Data excerpts:
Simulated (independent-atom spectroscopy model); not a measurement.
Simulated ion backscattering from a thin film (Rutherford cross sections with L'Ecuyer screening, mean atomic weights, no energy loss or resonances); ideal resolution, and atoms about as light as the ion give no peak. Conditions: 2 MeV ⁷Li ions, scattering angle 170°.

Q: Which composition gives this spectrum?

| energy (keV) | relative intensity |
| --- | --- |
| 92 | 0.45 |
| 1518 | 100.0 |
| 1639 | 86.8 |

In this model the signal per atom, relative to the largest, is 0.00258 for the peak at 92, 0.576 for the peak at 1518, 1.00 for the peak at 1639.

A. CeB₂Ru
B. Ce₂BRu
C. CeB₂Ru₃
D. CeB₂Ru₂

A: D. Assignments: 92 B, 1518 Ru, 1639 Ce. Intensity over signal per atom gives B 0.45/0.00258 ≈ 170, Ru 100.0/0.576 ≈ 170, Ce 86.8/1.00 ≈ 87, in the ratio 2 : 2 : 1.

Task item: Exactly reproduce all of the entries.

Exercise output:
Simulated (independent-atom spectroscopy model); not a measurement.
Simulated ion backscattering from a thin film (Rutherford cross sections with L'Ecuyer screening, mean atomic weights, no energy loss or resonances); ideal resolution, and atoms about as light as the ion give no peak. Conditions: 2 MeV ⁷Li ions, scattering angle 170°.

Q: Which composition gives this spectrum?

| energy (keV) | relative intensity |
| --- | --- |
| 92 | 0.45 |
| 1518 | 100.0 |
| 1639 | 86.8 |

In this model the signal per atom, relative to the largest, is 0.00258 for the peak at 92, 0.576 for the peak at 1518, 1.00 for the peak at 1639.

A. CeB₂Ru
B. Ce₂BRu
C. CeB₂Ru₃
D. CeB₂Ru₂

A: D. Assignments: 92 B, 1518 Ru, 1639 Ce. Intensity over signal per atom gives B 0.45/0.00258 ≈ 170, Ru 100.0/0.576 ≈ 170, Ce 86.8/1.00 ≈ 87, in the ratio 2 : 2 : 1.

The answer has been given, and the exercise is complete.